:: INFORMATION PROVIDED ::
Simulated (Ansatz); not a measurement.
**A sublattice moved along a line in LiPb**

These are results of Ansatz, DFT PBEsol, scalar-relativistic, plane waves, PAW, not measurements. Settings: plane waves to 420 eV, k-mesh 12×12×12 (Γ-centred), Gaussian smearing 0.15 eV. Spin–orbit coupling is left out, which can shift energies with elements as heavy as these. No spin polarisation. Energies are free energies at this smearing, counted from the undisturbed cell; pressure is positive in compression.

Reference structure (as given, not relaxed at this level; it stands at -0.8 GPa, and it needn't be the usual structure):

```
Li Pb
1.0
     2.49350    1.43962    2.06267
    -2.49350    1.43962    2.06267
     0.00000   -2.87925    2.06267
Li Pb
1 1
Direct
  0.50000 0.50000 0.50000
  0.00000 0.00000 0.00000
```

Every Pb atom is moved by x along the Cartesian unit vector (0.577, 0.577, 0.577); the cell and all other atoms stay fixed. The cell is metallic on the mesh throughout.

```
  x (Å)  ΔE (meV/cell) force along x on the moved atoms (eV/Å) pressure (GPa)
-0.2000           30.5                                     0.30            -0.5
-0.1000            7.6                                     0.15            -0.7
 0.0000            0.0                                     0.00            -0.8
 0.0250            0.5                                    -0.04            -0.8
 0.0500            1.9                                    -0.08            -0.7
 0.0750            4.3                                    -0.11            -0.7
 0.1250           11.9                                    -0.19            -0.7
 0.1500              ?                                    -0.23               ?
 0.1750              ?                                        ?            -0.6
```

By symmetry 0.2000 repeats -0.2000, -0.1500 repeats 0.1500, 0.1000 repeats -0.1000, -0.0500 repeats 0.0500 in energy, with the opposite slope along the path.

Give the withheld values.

:: WORK ITEM ::
Return only the lines spanning from the first line of the material through the line with "These are results", copied exactly, both ends kept.

:: EXERCISE OUTPUT ::
Simulated (Ansatz); not a measurement.
**A sublattice moved along a line in LiPb**

These are results of Ansatz, DFT PBEsol, scalar-relativistic, plane waves, PAW, not measurements. Settings: plane waves to 420 eV, k-mesh 12×12×12 (Γ-centred), Gaussian smearing 0.15 eV. Spin–orbit coupling is left out, which can shift energies with elements as heavy as these. No spin polarisation. Energies are free energies at this smearing, counted from the undisturbed cell; pressure is positive in compression.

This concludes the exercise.